_Data to examine_
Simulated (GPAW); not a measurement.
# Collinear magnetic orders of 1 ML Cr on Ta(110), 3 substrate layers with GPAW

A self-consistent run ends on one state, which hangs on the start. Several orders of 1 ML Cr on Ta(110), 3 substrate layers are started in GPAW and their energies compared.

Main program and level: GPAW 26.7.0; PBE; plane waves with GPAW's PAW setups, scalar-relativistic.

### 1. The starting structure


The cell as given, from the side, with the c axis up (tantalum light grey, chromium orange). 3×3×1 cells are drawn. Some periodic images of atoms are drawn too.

_Exercise_
Would you output all of the material exactly as it reads?

_Your response_
Simulated (GPAW); not a measurement.
# Collinear magnetic orders of 1 ML Cr on Ta(110), 3 substrate layers with GPAW

A self-consistent run ends on one state, which hangs on the start. Several orders of 1 ML Cr on Ta(110), 3 substrate layers are started in GPAW and their energies compared.

Main program and level: GPAW 26.7.0; PBE; plane waves with GPAW's PAW setups, scalar-relativistic.

### 1. The starting structure


The cell as given, from the side, with the c axis up (tantalum light grey, chromium orange). 3×3×1 cells are drawn. Some periodic images of atoms are drawn too.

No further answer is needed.